When you output the entries, begin with the first line and end with the line containing "relaxing the atoms**", keeping each line exactly as it is.

_ _ _ _ _ _ _
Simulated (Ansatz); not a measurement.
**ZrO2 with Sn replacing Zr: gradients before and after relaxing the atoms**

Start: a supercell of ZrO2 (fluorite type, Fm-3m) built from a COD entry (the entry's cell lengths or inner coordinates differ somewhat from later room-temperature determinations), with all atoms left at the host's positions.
_ _ _ _ _ _ _

▶ **Answer box**:
Simulated (Ansatz); not a measurement.
**ZrO2 with Sn replacing Zr: gradients before and after relaxing the atoms**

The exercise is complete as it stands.